Assignment: Find the line containing "- Band gap: 1.87" in the records below. Copy exactly that line and each one after it, ending at the line containing "- Conduction-band minimum: at Γ", and nothing more.

== == ==

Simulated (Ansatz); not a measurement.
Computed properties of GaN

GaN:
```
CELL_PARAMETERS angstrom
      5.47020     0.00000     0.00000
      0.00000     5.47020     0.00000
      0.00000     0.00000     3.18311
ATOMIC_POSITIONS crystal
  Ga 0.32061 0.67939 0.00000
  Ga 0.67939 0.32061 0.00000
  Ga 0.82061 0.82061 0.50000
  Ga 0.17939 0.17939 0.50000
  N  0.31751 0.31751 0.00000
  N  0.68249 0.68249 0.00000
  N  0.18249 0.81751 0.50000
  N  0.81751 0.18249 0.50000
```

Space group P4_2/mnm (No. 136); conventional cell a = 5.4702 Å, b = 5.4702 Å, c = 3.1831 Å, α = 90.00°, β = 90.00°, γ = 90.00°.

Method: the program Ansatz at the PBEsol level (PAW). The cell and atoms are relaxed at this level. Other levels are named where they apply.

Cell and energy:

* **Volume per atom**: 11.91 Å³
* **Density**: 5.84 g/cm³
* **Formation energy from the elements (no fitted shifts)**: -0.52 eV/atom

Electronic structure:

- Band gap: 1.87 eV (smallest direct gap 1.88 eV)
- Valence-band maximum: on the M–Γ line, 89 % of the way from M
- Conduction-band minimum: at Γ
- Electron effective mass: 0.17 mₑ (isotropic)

== == ==

Your solution:
- Band gap: 1.87 eV (smallest direct gap 1.88 eV)
- Valence-band maximum: on the M–Γ line, 89 % of the way from M
- Conduction-band minimum: at Γ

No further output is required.